_ASSIGNMENT_:
In the material below, find the line with "Calculation: r2SCAN (plane" and the line with "The gap is the", then output those two lines and every line between them, exactly.

_SOURCE INFORMATION_:
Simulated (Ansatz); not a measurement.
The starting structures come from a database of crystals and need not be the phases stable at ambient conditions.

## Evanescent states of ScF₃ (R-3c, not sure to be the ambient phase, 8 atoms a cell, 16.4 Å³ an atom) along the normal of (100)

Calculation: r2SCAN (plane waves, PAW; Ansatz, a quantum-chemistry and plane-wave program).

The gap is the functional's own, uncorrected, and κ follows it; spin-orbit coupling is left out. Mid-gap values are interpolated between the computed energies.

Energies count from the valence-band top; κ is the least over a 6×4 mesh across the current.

_EXERCISE RESULT_:
Calculation: r2SCAN (plane waves, PAW; Ansatz, a quantum-chemistry and plane-wave program).

The gap is the functional's own, uncorrected, and κ follows it; spin-orbit coupling is left out. Mid-gap values are interpolated between the computed energies.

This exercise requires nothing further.